#### [Task item]
Copy out every entry precisely.

┌──
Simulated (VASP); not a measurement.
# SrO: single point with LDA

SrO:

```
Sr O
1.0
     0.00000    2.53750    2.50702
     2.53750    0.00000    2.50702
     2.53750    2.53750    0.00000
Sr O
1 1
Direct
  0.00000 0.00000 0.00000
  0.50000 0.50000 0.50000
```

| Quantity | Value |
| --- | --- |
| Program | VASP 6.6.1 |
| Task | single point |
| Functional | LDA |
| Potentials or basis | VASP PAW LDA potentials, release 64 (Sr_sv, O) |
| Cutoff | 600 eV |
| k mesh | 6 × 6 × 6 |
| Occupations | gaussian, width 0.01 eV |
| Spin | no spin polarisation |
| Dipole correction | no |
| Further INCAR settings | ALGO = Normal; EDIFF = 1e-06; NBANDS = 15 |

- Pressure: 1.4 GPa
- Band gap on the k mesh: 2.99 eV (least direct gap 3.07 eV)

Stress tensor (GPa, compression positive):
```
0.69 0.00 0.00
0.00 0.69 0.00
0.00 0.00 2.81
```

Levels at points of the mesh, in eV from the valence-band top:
└──

#### [Expected answer]
Simulated (VASP); not a measurement.
# SrO: single point with LDA

SrO:

```
Sr O
1.0
     0.00000    2.53750    2.50702
     2.53750    0.00000    2.50702
     2.53750    2.53750    0.00000
Sr O
1 1
Direct
  0.00000 0.00000 0.00000
  0.50000 0.50000 0.50000
```

| Quantity | Value |
| --- | --- |
| Program | VASP 6.6.1 |
| Task | single point |
| Functional | LDA |
| Potentials or basis | VASP PAW LDA potentials, release 64 (Sr_sv, O) |
| Cutoff | 600 eV |
| k mesh | 6 × 6 × 6 |
| Occupations | gaussian, width 0.01 eV |
| Spin | no spin polarisation |
| Dipole correction | no |
| Further INCAR settings | ALGO = Normal; EDIFF = 1e-06; NBANDS = 15 |

- Pressure: 1.4 GPa
- Band gap on the k mesh: 2.99 eV (least direct gap 3.07 eV)

Stress tensor (GPa, compression positive):
```
0.69 0.00 0.00
0.00 0.69 0.00
0.00 0.00 2.81
```

Levels at points of the mesh, in eV from the valence-band top:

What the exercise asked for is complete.